Output the data verbatim, with nothing added or dropped.

Given records Start Marker
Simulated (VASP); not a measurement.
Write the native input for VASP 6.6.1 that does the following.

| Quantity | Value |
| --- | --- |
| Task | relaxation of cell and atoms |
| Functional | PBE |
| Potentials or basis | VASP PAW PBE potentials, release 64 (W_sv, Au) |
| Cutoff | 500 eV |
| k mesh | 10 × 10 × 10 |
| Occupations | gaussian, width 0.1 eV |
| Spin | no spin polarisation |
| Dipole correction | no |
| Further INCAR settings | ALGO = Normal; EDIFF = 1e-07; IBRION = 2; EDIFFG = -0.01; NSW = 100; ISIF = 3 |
Given records End Marker

Written response:
Simulated (VASP); not a measurement.
Write the native input for VASP 6.6.1 that does the following.

| Quantity | Value |
| --- | --- |
| Task | relaxation of cell and atoms |
| Functional | PBE |
| Potentials or basis | VASP PAW PBE potentials, release 64 (W_sv, Au) |
| Cutoff | 500 eV |
| k mesh | 10 × 10 × 10 |
| Occupations | gaussian, width 0.1 eV |
| Spin | no spin polarisation |
| Dipole correction | no |
| Further INCAR settings | ALGO = Normal; EDIFF = 1e-07; IBRION = 2; EDIFFG = -0.01; NSW = 100; ISIF = 3 |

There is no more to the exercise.